▸ **EXERCISE**: Every line of the material must be set down again without alteration.

▸ **EXCERPTED DATA**:
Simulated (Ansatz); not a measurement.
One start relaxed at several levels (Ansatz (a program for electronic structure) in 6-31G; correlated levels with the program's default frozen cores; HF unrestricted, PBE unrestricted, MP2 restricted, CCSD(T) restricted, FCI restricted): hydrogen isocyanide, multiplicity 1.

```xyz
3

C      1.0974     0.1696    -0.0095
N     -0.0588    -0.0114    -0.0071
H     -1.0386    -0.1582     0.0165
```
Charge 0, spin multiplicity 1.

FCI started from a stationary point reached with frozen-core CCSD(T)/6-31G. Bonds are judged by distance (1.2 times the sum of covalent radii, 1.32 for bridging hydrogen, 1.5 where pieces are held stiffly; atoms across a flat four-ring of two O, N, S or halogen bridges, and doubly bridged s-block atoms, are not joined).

▸ **WORKED SOLUTION**:
Simulated (Ansatz); not a measurement.
One start relaxed at several levels (Ansatz (a program for electronic structure) in 6-31G; correlated levels with the program's default frozen cores; HF unrestricted, PBE unrestricted, MP2 restricted, CCSD(T) restricted, FCI restricted): hydrogen isocyanide, multiplicity 1.

```xyz
3

C      1.0974     0.1696    -0.0095
N     -0.0588    -0.0114    -0.0071
H     -1.0386    -0.1582     0.0165
```
Charge 0, spin multiplicity 1.

FCI started from a stationary point reached with frozen-core CCSD(T)/6-31G. Bonds are judged by distance (1.2 times the sum of covalent radii, 1.32 for bridging hydrogen, 1.5 where pieces are held stiffly; atoms across a flat four-ring of two O, N, S or halogen bridges, and doubly bridged s-block atoms, are not joined).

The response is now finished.